### REQUIRED ACTION
Print out the entries exactly, and include each one.

────────

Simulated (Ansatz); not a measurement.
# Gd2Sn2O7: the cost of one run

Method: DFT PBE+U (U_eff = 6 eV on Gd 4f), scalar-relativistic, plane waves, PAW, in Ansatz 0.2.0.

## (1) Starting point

────────

### TASK RESPONSE
Simulated (Ansatz); not a measurement.
# Gd2Sn2O7: the cost of one run

Method: DFT PBE+U (U_eff = 6 eV on Gd 4f), scalar-relativistic, plane waves, PAW, in Ansatz 0.2.0.

## (1) Starting point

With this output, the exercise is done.